**BRIEF**
Please reproduce the entries that follow, keeping each word intact.

**RECORD EXCERPTS**
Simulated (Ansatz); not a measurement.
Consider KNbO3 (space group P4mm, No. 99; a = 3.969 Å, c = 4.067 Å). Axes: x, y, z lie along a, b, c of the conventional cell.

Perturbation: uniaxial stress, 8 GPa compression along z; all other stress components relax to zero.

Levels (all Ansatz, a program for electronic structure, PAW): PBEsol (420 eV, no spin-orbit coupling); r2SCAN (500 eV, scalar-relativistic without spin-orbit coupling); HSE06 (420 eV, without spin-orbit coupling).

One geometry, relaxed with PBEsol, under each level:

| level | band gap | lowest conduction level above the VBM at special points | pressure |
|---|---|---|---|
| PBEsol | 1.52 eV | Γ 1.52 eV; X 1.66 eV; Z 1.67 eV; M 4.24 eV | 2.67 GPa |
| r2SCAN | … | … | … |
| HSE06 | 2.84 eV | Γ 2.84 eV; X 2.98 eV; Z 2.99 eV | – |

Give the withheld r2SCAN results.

**TASK OUTPUT**
Simulated (Ansatz); not a measurement.
Consider KNbO3 (space group P4mm, No. 99; a = 3.969 Å, c = 4.067 Å). Axes: x, y, z lie along a, b, c of the conventional cell.

Perturbation: uniaxial stress, 8 GPa compression along z; all other stress components relax to zero.

Levels (all Ansatz, a program for electronic structure, PAW): PBEsol (420 eV, no spin-orbit coupling); r2SCAN (500 eV, scalar-relativistic without spin-orbit coupling); HSE06 (420 eV, without spin-orbit coupling).

One geometry, relaxed with PBEsol, under each level:

| level | band gap | lowest conduction level above the VBM at special points | pressure |
|---|---|---|---|
| PBEsol | 1.52 eV | Γ 1.52 eV; X 1.66 eV; Z 1.67 eV; M 4.24 eV | 2.67 GPa |
| r2SCAN | … | … | … |
| HSE06 | 2.84 eV | Γ 2.84 eV; X 2.98 eV; Z 2.99 eV | – |

Give the withheld r2SCAN results.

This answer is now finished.